▶ WORK TASK
Transcribe every record beneath, precisely as written.

____ INFORMATION

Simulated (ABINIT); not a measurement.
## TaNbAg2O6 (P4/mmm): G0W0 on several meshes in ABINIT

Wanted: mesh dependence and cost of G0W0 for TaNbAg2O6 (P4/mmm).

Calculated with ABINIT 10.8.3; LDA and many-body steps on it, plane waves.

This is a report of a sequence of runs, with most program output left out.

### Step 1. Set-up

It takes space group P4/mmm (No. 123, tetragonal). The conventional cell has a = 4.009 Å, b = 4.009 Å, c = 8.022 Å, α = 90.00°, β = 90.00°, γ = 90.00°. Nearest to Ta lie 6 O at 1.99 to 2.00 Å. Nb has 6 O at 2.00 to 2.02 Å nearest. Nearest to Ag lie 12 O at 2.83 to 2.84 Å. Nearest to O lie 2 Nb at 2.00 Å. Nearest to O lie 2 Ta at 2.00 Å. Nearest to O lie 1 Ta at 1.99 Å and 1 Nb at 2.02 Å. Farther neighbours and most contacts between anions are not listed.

________

▶ SOLUTION
Simulated (ABINIT); not a measurement.
## TaNbAg2O6 (P4/mmm): G0W0 on several meshes in ABINIT

Wanted: mesh dependence and cost of G0W0 for TaNbAg2O6 (P4/mmm).

Calculated with ABINIT 10.8.3; LDA and many-body steps on it, plane waves.

This is a report of a sequence of runs, with most program output left out.

### Step 1. Set-up

It takes space group P4/mmm (No. 123, tetragonal). The conventional cell has a = 4.009 Å, b = 4.009 Å, c = 8.022 Å, α = 90.00°, β = 90.00°, γ = 90.00°. Nearest to Ta lie 6 O at 1.99 to 2.00 Å. Nb has 6 O at 2.00 to 2.02 Å nearest. Nearest to Ag lie 12 O at 2.83 to 2.84 Å. Nearest to O lie 2 Nb at 2.00 Å. Nearest to O lie 2 Ta at 2.00 Å. Nearest to O lie 1 Ta at 1.99 Å and 1 Nb at 2.02 Å. Farther neighbours and most contacts between anions are not listed.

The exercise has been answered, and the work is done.